• [Assigned task] In the listing below, print exactly the lines from the first through the one that contains "Aim: the single point of BaTe with HSE06.".

• [Data excerpts]
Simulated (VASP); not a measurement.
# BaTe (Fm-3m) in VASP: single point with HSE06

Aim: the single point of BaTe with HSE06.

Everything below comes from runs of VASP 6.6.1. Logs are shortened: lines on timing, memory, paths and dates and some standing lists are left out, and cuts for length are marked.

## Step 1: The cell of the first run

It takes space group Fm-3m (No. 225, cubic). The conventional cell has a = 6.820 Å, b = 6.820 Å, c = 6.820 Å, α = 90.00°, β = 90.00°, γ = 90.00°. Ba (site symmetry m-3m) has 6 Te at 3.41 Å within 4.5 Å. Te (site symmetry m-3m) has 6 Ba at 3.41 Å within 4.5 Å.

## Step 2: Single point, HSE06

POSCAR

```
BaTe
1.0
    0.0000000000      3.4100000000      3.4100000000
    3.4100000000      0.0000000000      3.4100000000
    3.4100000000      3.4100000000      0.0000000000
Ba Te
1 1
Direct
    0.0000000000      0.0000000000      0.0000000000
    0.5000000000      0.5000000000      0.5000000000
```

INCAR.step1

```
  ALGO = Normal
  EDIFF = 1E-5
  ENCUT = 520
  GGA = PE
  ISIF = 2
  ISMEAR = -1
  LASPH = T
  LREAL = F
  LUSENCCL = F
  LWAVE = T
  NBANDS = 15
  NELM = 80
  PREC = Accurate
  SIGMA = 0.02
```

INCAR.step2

• [Response area]
Simulated (VASP); not a measurement.
# BaTe (Fm-3m) in VASP: single point with HSE06

Aim: the single point of BaTe with HSE06.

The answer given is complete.